[Start of section]
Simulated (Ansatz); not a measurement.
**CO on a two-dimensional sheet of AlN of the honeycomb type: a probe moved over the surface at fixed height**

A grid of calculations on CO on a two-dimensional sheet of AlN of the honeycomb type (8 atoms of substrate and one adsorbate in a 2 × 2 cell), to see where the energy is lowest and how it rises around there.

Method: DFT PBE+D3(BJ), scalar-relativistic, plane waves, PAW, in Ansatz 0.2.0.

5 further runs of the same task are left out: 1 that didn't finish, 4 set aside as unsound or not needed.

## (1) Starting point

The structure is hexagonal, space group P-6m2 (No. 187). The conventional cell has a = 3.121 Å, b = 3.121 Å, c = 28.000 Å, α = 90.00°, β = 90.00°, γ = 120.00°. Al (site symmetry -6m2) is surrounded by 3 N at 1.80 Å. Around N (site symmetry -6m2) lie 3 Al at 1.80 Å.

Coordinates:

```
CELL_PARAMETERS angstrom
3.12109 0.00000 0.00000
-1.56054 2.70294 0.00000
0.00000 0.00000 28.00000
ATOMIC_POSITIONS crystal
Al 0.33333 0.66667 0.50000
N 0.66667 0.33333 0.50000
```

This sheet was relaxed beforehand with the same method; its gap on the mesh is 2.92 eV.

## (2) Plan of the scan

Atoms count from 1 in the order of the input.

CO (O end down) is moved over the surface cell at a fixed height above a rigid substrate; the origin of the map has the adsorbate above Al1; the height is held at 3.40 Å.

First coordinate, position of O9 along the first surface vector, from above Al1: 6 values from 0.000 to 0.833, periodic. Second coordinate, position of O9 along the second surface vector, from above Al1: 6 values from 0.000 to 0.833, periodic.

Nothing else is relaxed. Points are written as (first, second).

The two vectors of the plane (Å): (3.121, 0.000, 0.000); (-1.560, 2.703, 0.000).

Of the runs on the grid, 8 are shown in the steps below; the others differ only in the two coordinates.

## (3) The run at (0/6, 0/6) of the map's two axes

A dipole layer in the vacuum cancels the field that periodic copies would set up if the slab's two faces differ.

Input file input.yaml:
[End of section]

Assignment:
Look back at the entries above and repeat, unchanged, every line from the line holding "## (2) Plan of the scan" through the line holding "## (3) The run".

Response area:
## (2) Plan of the scan

Atoms count from 1 in the order of the input.

CO (O end down) is moved over the surface cell at a fixed height above a rigid substrate; the origin of the map has the adsorbate above Al1; the height is held at 3.40 Å.

First coordinate, position of O9 along the first surface vector, from above Al1: 6 values from 0.000 to 0.833, periodic. Second coordinate, position of O9 along the second surface vector, from above Al1: 6 values from 0.000 to 0.833, periodic.

Nothing else is relaxed. Points are written as (first, second).

The two vectors of the plane (Å): (3.121, 0.000, 0.000); (-1.560, 2.703, 0.000).

Of the runs on the grid, 8 are shown in the steps below; the others differ only in the two coordinates.

## (3) The run at (0/6, 0/6) of the map's two axes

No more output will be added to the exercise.